[Data Boundary: Start]
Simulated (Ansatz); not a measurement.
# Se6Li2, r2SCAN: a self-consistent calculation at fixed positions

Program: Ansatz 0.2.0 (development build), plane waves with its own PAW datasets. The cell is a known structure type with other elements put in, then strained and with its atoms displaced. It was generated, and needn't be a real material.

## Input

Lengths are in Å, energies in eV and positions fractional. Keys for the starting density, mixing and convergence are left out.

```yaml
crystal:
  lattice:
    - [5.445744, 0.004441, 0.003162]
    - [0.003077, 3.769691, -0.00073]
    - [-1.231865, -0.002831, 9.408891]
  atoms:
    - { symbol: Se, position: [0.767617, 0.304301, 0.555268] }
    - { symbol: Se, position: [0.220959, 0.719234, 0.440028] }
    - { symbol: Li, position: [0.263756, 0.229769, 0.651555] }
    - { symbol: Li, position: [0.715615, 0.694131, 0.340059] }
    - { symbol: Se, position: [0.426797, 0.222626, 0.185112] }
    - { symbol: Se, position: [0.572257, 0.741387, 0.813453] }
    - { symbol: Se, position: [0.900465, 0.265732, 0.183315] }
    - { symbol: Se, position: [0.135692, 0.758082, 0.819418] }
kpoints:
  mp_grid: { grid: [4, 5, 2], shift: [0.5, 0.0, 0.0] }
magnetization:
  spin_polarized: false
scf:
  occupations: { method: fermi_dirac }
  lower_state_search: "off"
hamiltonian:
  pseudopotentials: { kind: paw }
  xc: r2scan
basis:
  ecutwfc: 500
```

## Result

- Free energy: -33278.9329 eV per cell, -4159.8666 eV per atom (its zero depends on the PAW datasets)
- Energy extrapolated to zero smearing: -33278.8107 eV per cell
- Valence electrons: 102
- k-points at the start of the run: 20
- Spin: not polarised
[Data Boundary: End]

Work instruction:
Reproduce only the lines from the top of the material through the one bearing "- k-points at the start of the run: 20", each exactly as it stands.

Exercise output:
Simulated (Ansatz); not a measurement.
# Se6Li2, r2SCAN: a self-consistent calculation at fixed positions

Program: Ansatz 0.2.0 (development build), plane waves with its own PAW datasets. The cell is a known structure type with other elements put in, then strained and with its atoms displaced. It was generated, and needn't be a real material.

## Input

Lengths are in Å, energies in eV and positions fractional. Keys for the starting density, mixing and convergence are left out.

```yaml
crystal:
  lattice:
    - [5.445744, 0.004441, 0.003162]
    - [0.003077, 3.769691, -0.00073]
    - [-1.231865, -0.002831, 9.408891]
  atoms:
    - { symbol: Se, position: [0.767617, 0.304301, 0.555268] }
    - { symbol: Se, position: [0.220959, 0.719234, 0.440028] }
    - { symbol: Li, position: [0.263756, 0.229769, 0.651555] }
    - { symbol: Li, position: [0.715615, 0.694131, 0.340059] }
    - { symbol: Se, position: [0.426797, 0.222626, 0.185112] }
    - { symbol: Se, position: [0.572257, 0.741387, 0.813453] }
    - { symbol: Se, position: [0.900465, 0.265732, 0.183315] }
    - { symbol: Se, position: [0.135692, 0.758082, 0.819418] }
kpoints:
  mp_grid: { grid: [4, 5, 2], shift: [0.5, 0.0, 0.0] }
magnetization:
  spin_polarized: false
scf:
  occupations: { method: fermi_dirac }
  lower_state_search: "off"
hamiltonian:
  pseudopotentials: { kind: paw }
  xc: r2scan
basis:
  ecutwfc: 500
```

## Result

- Free energy: -33278.9329 eV per cell, -4159.8666 eV per atom (its zero depends on the PAW datasets)
- Energy extrapolated to zero smearing: -33278.8107 eV per cell
- Valence electrons: 102
- k-points at the start of the run: 20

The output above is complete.